****************************************

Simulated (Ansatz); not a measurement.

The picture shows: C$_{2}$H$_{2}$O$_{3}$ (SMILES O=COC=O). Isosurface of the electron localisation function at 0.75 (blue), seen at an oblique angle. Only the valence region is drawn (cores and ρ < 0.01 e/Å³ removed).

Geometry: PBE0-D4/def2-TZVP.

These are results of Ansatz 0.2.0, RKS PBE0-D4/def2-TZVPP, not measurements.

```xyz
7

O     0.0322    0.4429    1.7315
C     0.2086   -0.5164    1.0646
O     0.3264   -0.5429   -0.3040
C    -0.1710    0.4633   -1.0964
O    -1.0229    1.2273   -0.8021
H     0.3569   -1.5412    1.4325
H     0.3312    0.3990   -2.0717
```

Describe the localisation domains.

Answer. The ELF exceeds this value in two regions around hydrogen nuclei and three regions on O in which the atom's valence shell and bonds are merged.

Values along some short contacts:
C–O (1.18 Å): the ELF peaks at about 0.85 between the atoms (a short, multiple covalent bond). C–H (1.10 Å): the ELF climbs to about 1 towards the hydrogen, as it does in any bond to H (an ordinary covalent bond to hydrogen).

****************************************

[ACTIVITY]
Write out all of the records above exactly as they appear.

[RESPONSE]
Simulated (Ansatz); not a measurement.

The picture shows: C$_{2}$H$_{2}$O$_{3}$ (SMILES O=COC=O). Isosurface of the electron localisation function at 0.75 (blue), seen at an oblique angle. Only the valence region is drawn (cores and ρ < 0.01 e/Å³ removed).

Geometry: PBE0-D4/def2-TZVP.

These are results of Ansatz 0.2.0, RKS PBE0-D4/def2-TZVPP, not measurements.

```xyz
7

O     0.0322    0.4429    1.7315
C     0.2086   -0.5164    1.0646
O     0.3264   -0.5429   -0.3040
C    -0.1710    0.4633   -1.0964
O    -1.0229    1.2273   -0.8021
H     0.3569   -1.5412    1.4325
H     0.3312    0.3990   -2.0717
```

Describe the localisation domains.

Answer. The ELF exceeds this value in two regions around hydrogen nuclei and three regions on O in which the atom's valence shell and bonds are merged.

Values along some short contacts:
C–O (1.18 Å): the ELF peaks at about 0.85 between the atoms (a short, multiple covalent bond). C–H (1.10 Å): the ELF climbs to about 1 towards the hydrogen, as it does in any bond to H (an ordinary covalent bond to hydrogen).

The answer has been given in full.